### REQUIREMENT
Give the listing below again in full, exactly as written.

Start of ENTRIES SUPPLIED

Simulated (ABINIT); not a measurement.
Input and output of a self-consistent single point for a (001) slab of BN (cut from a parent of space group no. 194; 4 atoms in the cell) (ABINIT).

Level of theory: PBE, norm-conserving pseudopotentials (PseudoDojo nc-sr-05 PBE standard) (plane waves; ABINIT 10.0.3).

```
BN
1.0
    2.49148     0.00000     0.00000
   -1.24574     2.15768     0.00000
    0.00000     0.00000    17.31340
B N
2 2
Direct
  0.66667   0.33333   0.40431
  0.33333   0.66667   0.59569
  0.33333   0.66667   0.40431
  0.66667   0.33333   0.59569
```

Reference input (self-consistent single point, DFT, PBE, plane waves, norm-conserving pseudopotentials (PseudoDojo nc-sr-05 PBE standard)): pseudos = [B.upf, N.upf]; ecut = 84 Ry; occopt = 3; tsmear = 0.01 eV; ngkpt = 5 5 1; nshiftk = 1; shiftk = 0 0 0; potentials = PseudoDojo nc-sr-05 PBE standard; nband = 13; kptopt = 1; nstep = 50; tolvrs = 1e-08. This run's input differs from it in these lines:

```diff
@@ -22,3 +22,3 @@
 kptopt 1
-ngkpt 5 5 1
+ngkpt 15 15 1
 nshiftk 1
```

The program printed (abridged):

End of ENTRIES SUPPLIED

### RESPONSE BOX
Simulated (ABINIT); not a measurement.
Input and output of a self-consistent single point for a (001) slab of BN (cut from a parent of space group no. 194; 4 atoms in the cell) (ABINIT).

Level of theory: PBE, norm-conserving pseudopotentials (PseudoDojo nc-sr-05 PBE standard) (plane waves; ABINIT 10.0.3).

```
BN
1.0
    2.49148     0.00000     0.00000
   -1.24574     2.15768     0.00000
    0.00000     0.00000    17.31340
B N
2 2
Direct
  0.66667   0.33333   0.40431
  0.33333   0.66667   0.59569
  0.33333   0.66667   0.40431
  0.66667   0.33333   0.59569
```

Reference input (self-consistent single point, DFT, PBE, plane waves, norm-conserving pseudopotentials (PseudoDojo nc-sr-05 PBE standard)): pseudos = [B.upf, N.upf]; ecut = 84 Ry; occopt = 3; tsmear = 0.01 eV; ngkpt = 5 5 1; nshiftk = 1; shiftk = 0 0 0; potentials = PseudoDojo nc-sr-05 PBE standard; nband = 13; kptopt = 1; nstep = 50; tolvrs = 1e-08. This run's input differs from it in these lines:

```diff
@@ -22,3 +22,3 @@
 kptopt 1
-ngkpt 5 5 1
+ngkpt 15 15 1
 nshiftk 1
```

The program printed (abridged):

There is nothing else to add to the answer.